» **ASSIGNED TASK**: Below is a listing. Quote from it, exactly, the lines from the one containing "A: E = 9KG/(3K" down to the one containing "Q: Estimate the", both ends included, and nothing else.

» **DATA FOR ANALYSIS**:
════════════════
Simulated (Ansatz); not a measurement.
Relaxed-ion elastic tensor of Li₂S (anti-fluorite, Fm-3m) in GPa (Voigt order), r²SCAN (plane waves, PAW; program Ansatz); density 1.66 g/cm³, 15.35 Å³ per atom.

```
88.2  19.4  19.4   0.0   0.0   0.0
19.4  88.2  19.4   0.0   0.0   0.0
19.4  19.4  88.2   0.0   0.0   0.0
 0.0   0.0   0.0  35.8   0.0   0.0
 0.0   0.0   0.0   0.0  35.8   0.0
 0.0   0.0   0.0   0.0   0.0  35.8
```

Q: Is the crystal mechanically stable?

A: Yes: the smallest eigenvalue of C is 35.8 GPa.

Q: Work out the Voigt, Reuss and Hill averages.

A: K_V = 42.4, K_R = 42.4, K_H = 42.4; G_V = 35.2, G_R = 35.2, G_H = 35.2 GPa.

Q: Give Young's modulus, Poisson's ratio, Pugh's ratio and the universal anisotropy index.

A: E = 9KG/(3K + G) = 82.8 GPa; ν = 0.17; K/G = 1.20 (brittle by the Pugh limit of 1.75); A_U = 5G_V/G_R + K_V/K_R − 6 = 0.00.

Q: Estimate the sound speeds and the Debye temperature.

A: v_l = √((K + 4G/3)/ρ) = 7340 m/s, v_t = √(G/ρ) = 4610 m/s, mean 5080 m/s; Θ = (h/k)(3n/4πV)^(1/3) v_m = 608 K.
════════════════

» **WRITTEN RESPONSE**:
A: E = 9KG/(3K + G) = 82.8 GPa; ν = 0.17; K/G = 1.20 (brittle by the Pugh limit of 1.75); A_U = 5G_V/G_R + K_V/K_R − 6 = 0.00.

Q: Estimate the sound speeds and the Debye temperature.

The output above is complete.